### Records shown:
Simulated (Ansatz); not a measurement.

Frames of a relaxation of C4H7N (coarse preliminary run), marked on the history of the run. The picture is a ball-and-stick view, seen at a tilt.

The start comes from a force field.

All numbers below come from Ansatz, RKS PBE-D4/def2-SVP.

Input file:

### Task item:
Repeat every entry exactly as written above.

### Response box:
Simulated (Ansatz); not a measurement.

Frames of a relaxation of C4H7N (coarse preliminary run), marked on the history of the run. The picture is a ball-and-stick view, seen at a tilt.

The start comes from a force field.

All numbers below come from Ansatz, RKS PBE-D4/def2-SVP.

Input file:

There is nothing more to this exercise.